Work instruction
Reproduce, character for character, the entries from their opening line through the line with "Orthographic view with".

-- Record excerpts follows --

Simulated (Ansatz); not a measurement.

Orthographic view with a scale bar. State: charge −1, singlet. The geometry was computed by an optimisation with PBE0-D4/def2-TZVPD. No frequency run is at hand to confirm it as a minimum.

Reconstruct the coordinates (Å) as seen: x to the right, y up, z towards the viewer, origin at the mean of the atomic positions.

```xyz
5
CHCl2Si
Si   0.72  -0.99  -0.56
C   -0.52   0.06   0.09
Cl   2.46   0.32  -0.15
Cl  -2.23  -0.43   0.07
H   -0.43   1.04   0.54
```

-- Record excerpts concluded --

Response area
Simulated (Ansatz); not a measurement.

Orthographic view with a scale bar. State: charge −1, singlet. The geometry was computed by an optimisation with PBE0-D4/def2-TZVPD. No frequency run is at hand to confirm it as a minimum.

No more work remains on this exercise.